§ **Work item**:
What is needed is an exact copy of all the records, written out in full.

§ **Material provided**:
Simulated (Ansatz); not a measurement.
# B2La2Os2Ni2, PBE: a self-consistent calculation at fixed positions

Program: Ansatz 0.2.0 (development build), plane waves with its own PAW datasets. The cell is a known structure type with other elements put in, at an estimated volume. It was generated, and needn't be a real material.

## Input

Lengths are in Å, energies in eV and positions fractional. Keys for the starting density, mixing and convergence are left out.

§ **Reply**:
Simulated (Ansatz); not a measurement.
# B2La2Os2Ni2, PBE: a self-consistent calculation at fixed positions

Program: Ansatz 0.2.0 (development build), plane waves with its own PAW datasets. The cell is a known structure type with other elements put in, at an estimated volume. It was generated, and needn't be a real material.

## Input

Lengths are in Å, energies in eV and positions fractional. Keys for the starting density, mixing and convergence are left out.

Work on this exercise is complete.